* [Work instruction]: Give again, word for word, every line below from the one that has "The input as" through the one that has "Caveat: the PAW", both included, and no others.

* [Records provided]:
++++++

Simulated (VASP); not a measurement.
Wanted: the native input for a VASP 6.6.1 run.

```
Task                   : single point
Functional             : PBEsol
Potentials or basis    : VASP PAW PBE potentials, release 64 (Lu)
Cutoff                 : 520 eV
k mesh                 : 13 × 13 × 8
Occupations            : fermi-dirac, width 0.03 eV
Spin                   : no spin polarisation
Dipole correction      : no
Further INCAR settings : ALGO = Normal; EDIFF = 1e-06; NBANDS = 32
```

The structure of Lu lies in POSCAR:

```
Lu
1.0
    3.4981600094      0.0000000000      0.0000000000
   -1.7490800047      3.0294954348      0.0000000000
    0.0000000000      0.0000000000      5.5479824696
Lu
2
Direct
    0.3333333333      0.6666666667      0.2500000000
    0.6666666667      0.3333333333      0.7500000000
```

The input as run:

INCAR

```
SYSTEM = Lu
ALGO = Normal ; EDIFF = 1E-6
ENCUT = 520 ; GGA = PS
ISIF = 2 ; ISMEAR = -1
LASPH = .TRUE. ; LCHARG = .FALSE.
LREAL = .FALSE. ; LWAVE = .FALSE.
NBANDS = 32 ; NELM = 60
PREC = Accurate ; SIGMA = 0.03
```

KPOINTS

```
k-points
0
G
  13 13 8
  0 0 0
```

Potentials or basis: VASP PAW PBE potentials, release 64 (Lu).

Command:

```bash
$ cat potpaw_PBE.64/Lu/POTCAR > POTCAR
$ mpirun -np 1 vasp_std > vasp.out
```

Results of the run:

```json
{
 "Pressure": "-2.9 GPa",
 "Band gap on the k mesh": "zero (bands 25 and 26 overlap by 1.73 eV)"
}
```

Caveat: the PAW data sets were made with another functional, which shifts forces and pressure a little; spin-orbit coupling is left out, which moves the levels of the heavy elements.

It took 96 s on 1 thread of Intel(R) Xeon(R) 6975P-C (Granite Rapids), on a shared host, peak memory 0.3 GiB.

++++++

* [Answer box]:
The input as run:

INCAR

```
SYSTEM = Lu
ALGO = Normal ; EDIFF = 1E-6
ENCUT = 520 ; GGA = PS
ISIF = 2 ; ISMEAR = -1
LASPH = .TRUE. ; LCHARG = .FALSE.
LREAL = .FALSE. ; LWAVE = .FALSE.
NBANDS = 32 ; NELM = 60
PREC = Accurate ; SIGMA = 0.03
```

KPOINTS

```
k-points
0
G
  13 13 8
  0 0 0
```

Potentials or basis: VASP PAW PBE potentials, release 64 (Lu).

Command:

```bash
$ cat potpaw_PBE.64/Lu/POTCAR > POTCAR
$ mpirun -np 1 vasp_std > vasp.out
```

Results of the run:

```json
{
 "Pressure": "-2.9 GPa",
 "Band gap on the k mesh": "zero (bands 25 and 26 overlap by 1.73 eV)"
}
```

Caveat: the PAW data sets were made with another functional, which shifts forces and pressure a little; spin-orbit coupling is left out, which moves the levels of the heavy elements.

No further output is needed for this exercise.